[[ RECORDS SHOWN open ]]

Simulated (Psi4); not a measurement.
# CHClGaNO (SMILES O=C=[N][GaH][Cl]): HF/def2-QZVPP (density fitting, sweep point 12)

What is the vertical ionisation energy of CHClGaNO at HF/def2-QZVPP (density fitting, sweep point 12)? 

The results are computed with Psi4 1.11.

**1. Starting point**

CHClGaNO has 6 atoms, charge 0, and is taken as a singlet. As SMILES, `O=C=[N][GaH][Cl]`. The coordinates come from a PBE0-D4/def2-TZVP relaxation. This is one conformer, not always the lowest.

[[ RECORDS SHOWN closed ]]

WORK REQUEST - Would you please repeat the entire listing above exactly?

YOUR RESPONSE -
Simulated (Psi4); not a measurement.
# CHClGaNO (SMILES O=C=[N][GaH][Cl]): HF/def2-QZVPP (density fitting, sweep point 12)

What is the vertical ionisation energy of CHClGaNO at HF/def2-QZVPP (density fitting, sweep point 12)? 

The results are computed with Psi4 1.11.

**1. Starting point**

CHClGaNO has 6 atoms, charge 0, and is taken as a singlet. As SMILES, `O=C=[N][GaH][Cl]`. The coordinates come from a PBE0-D4/def2-TZVP relaxation. This is one conformer, not always the lowest.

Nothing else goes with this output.